Task item – Copy every line below precisely, leaving nothing out.

Material shown –
- - - - -

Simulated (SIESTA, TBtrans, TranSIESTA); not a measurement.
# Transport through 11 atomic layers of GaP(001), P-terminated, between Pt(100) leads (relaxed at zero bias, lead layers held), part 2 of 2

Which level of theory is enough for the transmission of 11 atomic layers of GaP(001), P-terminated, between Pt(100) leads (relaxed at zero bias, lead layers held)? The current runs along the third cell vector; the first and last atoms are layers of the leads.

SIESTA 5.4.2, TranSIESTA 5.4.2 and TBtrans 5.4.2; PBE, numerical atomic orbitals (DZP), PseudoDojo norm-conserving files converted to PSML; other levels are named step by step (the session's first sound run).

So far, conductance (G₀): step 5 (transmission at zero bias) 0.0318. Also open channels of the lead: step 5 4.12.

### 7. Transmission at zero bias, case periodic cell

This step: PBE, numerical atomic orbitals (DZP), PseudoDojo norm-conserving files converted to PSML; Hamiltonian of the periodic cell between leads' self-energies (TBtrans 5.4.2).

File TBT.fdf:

- - - - -

Worked solution –
Simulated (SIESTA, TBtrans, TranSIESTA); not a measurement.
# Transport through 11 atomic layers of GaP(001), P-terminated, between Pt(100) leads (relaxed at zero bias, lead layers held), part 2 of 2

Which level of theory is enough for the transmission of 11 atomic layers of GaP(001), P-terminated, between Pt(100) leads (relaxed at zero bias, lead layers held)? The current runs along the third cell vector; the first and last atoms are layers of the leads.

SIESTA 5.4.2, TranSIESTA 5.4.2 and TBtrans 5.4.2; PBE, numerical atomic orbitals (DZP), PseudoDojo norm-conserving files converted to PSML; other levels are named step by step (the session's first sound run).

So far, conductance (G₀): step 5 (transmission at zero bias) 0.0318. Also open channels of the lead: step 5 4.12.

### 7. Transmission at zero bias, case periodic cell

This step: PBE, numerical atomic orbitals (DZP), PseudoDojo norm-conserving files converted to PSML; Hamiltonian of the periodic cell between leads' self-energies (TBtrans 5.4.2).

File TBT.fdf:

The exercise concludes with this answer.